═══ DATA SECTION ═══
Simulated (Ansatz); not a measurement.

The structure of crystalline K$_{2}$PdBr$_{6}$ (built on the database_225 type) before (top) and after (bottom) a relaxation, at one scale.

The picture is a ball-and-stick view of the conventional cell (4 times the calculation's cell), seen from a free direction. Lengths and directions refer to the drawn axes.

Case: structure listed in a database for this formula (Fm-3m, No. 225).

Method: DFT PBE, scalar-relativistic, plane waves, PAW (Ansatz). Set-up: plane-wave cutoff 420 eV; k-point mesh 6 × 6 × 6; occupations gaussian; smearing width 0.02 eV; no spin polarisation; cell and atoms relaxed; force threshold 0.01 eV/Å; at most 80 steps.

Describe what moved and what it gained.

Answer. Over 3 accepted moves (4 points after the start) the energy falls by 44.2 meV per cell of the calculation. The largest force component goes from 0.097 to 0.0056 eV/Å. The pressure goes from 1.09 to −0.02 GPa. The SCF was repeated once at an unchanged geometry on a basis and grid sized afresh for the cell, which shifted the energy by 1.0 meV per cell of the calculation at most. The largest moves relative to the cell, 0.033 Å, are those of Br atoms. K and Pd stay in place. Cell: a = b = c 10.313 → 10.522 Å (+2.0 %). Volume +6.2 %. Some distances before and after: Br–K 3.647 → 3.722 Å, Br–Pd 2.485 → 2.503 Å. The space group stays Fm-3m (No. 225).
═══

__WORK ITEM__: Lines from the start of the material above through the line containing "Case: structure listed" are to be duplicated exactly, and only those.

__RESPONSE AREA__:
Simulated (Ansatz); not a measurement.

The structure of crystalline K$_{2}$PdBr$_{6}$ (built on the database_225 type) before (top) and after (bottom) a relaxation, at one scale.

The picture is a ball-and-stick view of the conventional cell (4 times the calculation's cell), seen from a free direction. Lengths and directions refer to the drawn axes.

Case: structure listed in a database for this formula (Fm-3m, No. 225).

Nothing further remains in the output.